__INFORMATION__:
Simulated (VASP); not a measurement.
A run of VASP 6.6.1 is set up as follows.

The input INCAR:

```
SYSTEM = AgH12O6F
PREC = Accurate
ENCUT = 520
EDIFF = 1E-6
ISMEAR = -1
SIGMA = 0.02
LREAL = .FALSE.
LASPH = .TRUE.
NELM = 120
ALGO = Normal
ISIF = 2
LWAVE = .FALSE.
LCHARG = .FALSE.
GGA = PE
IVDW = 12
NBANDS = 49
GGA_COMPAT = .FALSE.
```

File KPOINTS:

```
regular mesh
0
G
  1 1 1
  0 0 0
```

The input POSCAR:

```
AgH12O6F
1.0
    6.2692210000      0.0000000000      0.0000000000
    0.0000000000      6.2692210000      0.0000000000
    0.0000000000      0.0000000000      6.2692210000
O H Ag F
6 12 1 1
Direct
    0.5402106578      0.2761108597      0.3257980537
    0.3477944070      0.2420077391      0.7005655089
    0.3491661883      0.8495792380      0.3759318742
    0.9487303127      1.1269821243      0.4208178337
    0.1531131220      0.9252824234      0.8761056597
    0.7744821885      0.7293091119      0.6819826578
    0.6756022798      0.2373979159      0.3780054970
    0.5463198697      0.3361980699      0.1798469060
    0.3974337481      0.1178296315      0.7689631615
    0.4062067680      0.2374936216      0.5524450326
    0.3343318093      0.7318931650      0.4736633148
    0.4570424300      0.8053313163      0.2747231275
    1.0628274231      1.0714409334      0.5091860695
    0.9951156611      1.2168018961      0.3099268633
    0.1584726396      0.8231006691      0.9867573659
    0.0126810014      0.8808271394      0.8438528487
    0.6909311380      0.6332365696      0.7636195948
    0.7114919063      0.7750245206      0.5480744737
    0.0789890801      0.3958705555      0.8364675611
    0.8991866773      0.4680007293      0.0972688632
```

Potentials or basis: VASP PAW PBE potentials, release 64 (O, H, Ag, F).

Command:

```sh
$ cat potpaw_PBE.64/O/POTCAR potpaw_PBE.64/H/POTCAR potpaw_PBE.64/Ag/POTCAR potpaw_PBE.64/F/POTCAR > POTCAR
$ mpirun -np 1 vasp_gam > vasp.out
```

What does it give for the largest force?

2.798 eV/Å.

__WORK INSTRUCTION__: Up to and including the line with "What does it give for the largest force?", print every line of the records from the start.

__EXERCISE OUTPUT__:
Simulated (VASP); not a measurement.
A run of VASP 6.6.1 is set up as follows.

The input INCAR:

```
SYSTEM = AgH12O6F
PREC = Accurate
ENCUT = 520
EDIFF = 1E-6
ISMEAR = -1
SIGMA = 0.02
LREAL = .FALSE.
LASPH = .TRUE.
NELM = 120
ALGO = Normal
ISIF = 2
LWAVE = .FALSE.
LCHARG = .FALSE.
GGA = PE
IVDW = 12
NBANDS = 49
GGA_COMPAT = .FALSE.
```

File KPOINTS:

```
regular mesh
0
G
  1 1 1
  0 0 0
```

The input POSCAR:

```
AgH12O6F
1.0
    6.2692210000      0.0000000000      0.0000000000
    0.0000000000      6.2692210000      0.0000000000
    0.0000000000      0.0000000000      6.2692210000
O H Ag F
6 12 1 1
Direct
    0.5402106578      0.2761108597      0.3257980537
    0.3477944070      0.2420077391      0.7005655089
    0.3491661883      0.8495792380      0.3759318742
    0.9487303127      1.1269821243      0.4208178337
    0.1531131220      0.9252824234      0.8761056597
    0.7744821885      0.7293091119      0.6819826578
    0.6756022798      0.2373979159      0.3780054970
    0.5463198697      0.3361980699      0.1798469060
    0.3974337481      0.1178296315      0.7689631615
    0.4062067680      0.2374936216      0.5524450326
    0.3343318093      0.7318931650      0.4736633148
    0.4570424300      0.8053313163      0.2747231275
    1.0628274231      1.0714409334      0.5091860695
    0.9951156611      1.2168018961      0.3099268633
    0.1584726396      0.8231006691      0.9867573659
    0.0126810014      0.8808271394      0.8438528487
    0.6909311380      0.6332365696      0.7636195948
    0.7114919063      0.7750245206      0.5480744737
    0.0789890801      0.3958705555      0.8364675611
    0.8991866773      0.4680007293      0.0972688632
```

Potentials or basis: VASP PAW PBE potentials, release 64 (O, H, Ag, F).

Command:

```sh
$ cat potpaw_PBE.64/O/POTCAR potpaw_PBE.64/H/POTCAR potpaw_PBE.64/Ag/POTCAR potpaw_PBE.64/F/POTCAR > POTCAR
$ mpirun -np 1 vasp_gam > vasp.out
```

What does it give for the largest force?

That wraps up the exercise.